● ● ● ● ● ● ●
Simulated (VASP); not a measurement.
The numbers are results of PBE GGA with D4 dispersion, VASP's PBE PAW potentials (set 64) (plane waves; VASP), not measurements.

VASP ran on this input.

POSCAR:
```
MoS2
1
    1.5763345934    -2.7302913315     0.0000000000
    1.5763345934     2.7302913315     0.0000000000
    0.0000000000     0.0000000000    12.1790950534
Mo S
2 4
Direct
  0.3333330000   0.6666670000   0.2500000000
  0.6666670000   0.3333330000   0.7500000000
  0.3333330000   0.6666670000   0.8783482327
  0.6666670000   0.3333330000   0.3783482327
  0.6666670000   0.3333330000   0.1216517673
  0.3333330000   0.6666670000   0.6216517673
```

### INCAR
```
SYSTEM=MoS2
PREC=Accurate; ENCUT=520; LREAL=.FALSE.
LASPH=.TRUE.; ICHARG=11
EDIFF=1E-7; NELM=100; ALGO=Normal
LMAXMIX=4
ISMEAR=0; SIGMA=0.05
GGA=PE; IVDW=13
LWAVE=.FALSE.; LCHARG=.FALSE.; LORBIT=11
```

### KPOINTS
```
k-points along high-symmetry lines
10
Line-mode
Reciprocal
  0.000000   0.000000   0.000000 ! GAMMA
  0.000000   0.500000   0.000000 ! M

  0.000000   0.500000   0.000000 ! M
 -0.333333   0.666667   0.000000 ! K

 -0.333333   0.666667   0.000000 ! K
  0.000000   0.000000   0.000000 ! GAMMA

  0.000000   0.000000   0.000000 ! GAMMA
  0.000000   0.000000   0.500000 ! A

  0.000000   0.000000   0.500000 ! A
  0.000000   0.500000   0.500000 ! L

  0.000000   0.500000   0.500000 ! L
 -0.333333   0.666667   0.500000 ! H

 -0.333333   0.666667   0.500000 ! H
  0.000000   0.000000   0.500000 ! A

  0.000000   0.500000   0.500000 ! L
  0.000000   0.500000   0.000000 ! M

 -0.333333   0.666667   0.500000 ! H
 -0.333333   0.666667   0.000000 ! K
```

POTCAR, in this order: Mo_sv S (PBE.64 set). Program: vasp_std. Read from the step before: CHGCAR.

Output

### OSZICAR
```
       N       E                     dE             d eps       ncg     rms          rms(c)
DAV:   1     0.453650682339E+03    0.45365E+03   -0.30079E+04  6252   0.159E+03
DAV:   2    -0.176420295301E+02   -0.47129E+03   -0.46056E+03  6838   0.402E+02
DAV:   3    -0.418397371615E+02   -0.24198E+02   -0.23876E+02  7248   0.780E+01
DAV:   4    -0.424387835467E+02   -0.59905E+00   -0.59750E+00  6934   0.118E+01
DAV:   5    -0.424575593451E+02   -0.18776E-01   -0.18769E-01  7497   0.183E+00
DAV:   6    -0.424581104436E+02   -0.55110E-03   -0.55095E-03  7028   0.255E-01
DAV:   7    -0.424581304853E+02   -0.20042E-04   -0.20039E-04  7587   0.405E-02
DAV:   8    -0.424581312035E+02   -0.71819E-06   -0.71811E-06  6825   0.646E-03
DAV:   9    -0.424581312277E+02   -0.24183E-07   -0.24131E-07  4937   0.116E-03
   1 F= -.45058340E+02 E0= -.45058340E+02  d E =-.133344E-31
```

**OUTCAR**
● ● ● ● ● ● ●

Work item:
Your output should consist solely of the lines from the beginning of the entries through the line containing "### KPOINTS", reproduced exactly.

Exercise result:
Simulated (VASP); not a measurement.
The numbers are results of PBE GGA with D4 dispersion, VASP's PBE PAW potentials (set 64) (plane waves; VASP), not measurements.

VASP ran on this input.

POSCAR:
```
MoS2
1
    1.5763345934    -2.7302913315     0.0000000000
    1.5763345934     2.7302913315     0.0000000000
    0.0000000000     0.0000000000    12.1790950534
Mo S
2 4
Direct
  0.3333330000   0.6666670000   0.2500000000
  0.6666670000   0.3333330000   0.7500000000
  0.3333330000   0.6666670000   0.8783482327
  0.6666670000   0.3333330000   0.3783482327
  0.6666670000   0.3333330000   0.1216517673
  0.3333330000   0.6666670000   0.6216517673
```

### INCAR
```
SYSTEM=MoS2
PREC=Accurate; ENCUT=520; LREAL=.FALSE.
LASPH=.TRUE.; ICHARG=11
EDIFF=1E-7; NELM=100; ALGO=Normal
LMAXMIX=4
ISMEAR=0; SIGMA=0.05
GGA=PE; IVDW=13
LWAVE=.FALSE.; LCHARG=.FALSE.; LORBIT=11
```

### KPOINTS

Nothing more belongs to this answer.